### [Work task]
Your task is to output all the records below, word for word.

### [Excerpted data]
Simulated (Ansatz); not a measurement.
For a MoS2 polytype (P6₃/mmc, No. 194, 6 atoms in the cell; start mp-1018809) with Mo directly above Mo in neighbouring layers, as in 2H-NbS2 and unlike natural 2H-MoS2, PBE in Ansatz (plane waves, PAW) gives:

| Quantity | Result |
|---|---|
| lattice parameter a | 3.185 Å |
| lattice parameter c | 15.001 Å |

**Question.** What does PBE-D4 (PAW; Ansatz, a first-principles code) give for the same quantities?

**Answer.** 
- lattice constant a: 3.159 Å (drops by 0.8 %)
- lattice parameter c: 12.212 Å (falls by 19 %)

### [Exercise solution]
Simulated (Ansatz); not a measurement.
For a MoS2 polytype (P6₃/mmc, No. 194, 6 atoms in the cell; start mp-1018809) with Mo directly above Mo in neighbouring layers, as in 2H-NbS2 and unlike natural 2H-MoS2, PBE in Ansatz (plane waves, PAW) gives:

| Quantity | Result |
|---|---|
| lattice parameter a | 3.185 Å |
| lattice parameter c | 15.001 Å |

**Question.** What does PBE-D4 (PAW; Ansatz, a first-principles code) give for the same quantities?

**Answer.** 
- lattice constant a: 3.159 Å (drops by 0.8 %)
- lattice parameter c: 12.212 Å (falls by 19 %)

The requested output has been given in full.